********

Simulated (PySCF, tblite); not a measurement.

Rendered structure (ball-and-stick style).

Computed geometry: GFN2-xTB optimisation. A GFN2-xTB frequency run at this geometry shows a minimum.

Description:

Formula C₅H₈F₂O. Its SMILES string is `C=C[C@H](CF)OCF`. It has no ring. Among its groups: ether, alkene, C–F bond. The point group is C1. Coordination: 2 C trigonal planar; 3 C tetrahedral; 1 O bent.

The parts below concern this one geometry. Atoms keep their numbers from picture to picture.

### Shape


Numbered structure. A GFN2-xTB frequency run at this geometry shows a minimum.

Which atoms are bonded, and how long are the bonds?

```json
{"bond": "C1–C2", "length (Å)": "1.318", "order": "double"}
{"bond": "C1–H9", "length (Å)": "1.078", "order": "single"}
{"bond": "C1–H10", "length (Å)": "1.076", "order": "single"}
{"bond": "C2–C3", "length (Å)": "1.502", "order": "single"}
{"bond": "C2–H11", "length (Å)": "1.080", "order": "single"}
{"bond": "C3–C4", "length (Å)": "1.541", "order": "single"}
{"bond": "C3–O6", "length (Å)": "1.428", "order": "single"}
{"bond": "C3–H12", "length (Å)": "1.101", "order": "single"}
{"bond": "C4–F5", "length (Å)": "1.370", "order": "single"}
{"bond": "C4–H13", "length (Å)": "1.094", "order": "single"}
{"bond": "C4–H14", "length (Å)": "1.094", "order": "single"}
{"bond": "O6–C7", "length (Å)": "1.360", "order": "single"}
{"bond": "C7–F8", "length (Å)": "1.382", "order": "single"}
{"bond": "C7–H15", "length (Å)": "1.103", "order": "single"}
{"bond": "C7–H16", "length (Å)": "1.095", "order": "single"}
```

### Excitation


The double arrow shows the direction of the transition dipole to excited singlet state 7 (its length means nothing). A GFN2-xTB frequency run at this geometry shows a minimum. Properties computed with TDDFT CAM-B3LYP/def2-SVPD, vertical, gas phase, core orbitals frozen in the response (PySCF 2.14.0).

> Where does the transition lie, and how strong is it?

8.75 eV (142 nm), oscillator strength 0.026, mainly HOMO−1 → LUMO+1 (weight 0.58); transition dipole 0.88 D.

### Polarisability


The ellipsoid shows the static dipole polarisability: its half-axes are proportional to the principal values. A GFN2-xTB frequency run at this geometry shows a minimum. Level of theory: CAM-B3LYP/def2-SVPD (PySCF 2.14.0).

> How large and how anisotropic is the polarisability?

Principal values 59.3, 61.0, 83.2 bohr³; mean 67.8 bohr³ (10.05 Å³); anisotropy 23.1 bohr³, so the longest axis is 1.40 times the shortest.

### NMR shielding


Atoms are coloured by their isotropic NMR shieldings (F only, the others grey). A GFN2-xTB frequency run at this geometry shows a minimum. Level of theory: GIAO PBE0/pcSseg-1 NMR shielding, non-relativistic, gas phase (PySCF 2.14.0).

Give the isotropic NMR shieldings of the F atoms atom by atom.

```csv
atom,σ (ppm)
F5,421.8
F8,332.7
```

********

▶ Work instruction
Every line from the start of the listing through the line with "Formula C₅H₈F₂O. Its" should be reproduced exactly, and no other line.

▶ Answer space
Simulated (PySCF, tblite); not a measurement.

Rendered structure (ball-and-stick style).

Computed geometry: GFN2-xTB optimisation. A GFN2-xTB frequency run at this geometry shows a minimum.

Description:

Formula C₅H₈F₂O. Its SMILES string is `C=C[C@H](CF)OCF`. It has no ring. Among its groups: ether, alkene, C–F bond. The point group is C1. Coordination: 2 C trigonal planar; 3 C tetrahedral; 1 O bent.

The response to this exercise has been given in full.